• Work request: Copy every record that follows, word for word.

• Excerpted records:
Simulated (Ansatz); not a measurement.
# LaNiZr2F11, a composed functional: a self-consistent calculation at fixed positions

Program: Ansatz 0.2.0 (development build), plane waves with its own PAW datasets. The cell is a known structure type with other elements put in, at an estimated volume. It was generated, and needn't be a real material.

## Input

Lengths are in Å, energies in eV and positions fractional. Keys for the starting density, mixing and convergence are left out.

• Task solution:
Simulated (Ansatz); not a measurement.
# LaNiZr2F11, a composed functional: a self-consistent calculation at fixed positions

Program: Ansatz 0.2.0 (development build), plane waves with its own PAW datasets. The cell is a known structure type with other elements put in, at an estimated volume. It was generated, and needn't be a real material.

## Input

Lengths are in Å, energies in eV and positions fractional. Keys for the starting density, mixing and convergence are left out.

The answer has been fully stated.